= = =

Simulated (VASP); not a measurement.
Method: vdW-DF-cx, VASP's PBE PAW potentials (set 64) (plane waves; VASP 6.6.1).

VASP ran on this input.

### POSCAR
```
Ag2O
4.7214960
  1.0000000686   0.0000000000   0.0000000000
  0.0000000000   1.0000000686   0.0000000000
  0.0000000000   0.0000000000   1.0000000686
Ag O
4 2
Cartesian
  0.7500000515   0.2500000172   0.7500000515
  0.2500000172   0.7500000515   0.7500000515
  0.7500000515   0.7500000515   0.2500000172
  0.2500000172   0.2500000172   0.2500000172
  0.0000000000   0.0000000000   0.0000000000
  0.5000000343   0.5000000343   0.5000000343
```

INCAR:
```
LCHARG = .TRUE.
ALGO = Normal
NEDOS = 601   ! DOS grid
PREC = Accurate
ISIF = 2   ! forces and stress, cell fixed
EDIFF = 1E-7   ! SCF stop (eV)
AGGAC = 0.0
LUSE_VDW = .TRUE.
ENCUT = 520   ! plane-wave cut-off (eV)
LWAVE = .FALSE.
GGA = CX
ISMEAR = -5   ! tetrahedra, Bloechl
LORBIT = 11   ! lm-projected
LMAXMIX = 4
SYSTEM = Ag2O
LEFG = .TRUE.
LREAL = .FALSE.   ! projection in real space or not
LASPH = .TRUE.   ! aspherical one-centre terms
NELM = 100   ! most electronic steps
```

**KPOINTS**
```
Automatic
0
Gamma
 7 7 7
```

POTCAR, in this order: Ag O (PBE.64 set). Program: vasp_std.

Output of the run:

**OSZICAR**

= = =

From the listing above, the lines starting with the one that has "VASP ran on this input." and running through the one that has "Output of the" should be copied exactly, ends included.

VASP ran on this input.

### POSCAR
```
Ag2O
4.7214960
  1.0000000686   0.0000000000   0.0000000000
  0.0000000000   1.0000000686   0.0000000000
  0.0000000000   0.0000000000   1.0000000686
Ag O
4 2
Cartesian
  0.7500000515   0.2500000172   0.7500000515
  0.2500000172   0.7500000515   0.7500000515
  0.7500000515   0.7500000515   0.2500000172
  0.2500000172   0.2500000172   0.2500000172
  0.0000000000   0.0000000000   0.0000000000
  0.5000000343   0.5000000343   0.5000000343
```

INCAR:
```
LCHARG = .TRUE.
ALGO = Normal
NEDOS = 601   ! DOS grid
PREC = Accurate
ISIF = 2   ! forces and stress, cell fixed
EDIFF = 1E-7   ! SCF stop (eV)
AGGAC = 0.0
LUSE_VDW = .TRUE.
ENCUT = 520   ! plane-wave cut-off (eV)
LWAVE = .FALSE.
GGA = CX
ISMEAR = -5   ! tetrahedra, Bloechl
LORBIT = 11   ! lm-projected
LMAXMIX = 4
SYSTEM = Ag2O
LEFG = .TRUE.
LREAL = .FALSE.   ! projection in real space or not
LASPH = .TRUE.   ! aspherical one-centre terms
NELM = 100   ! most electronic steps
```

**KPOINTS**
```
Automatic
0
Gamma
 7 7 7
```

POTCAR, in this order: Ag O (PBE.64 set). Program: vasp_std.

Output of the run:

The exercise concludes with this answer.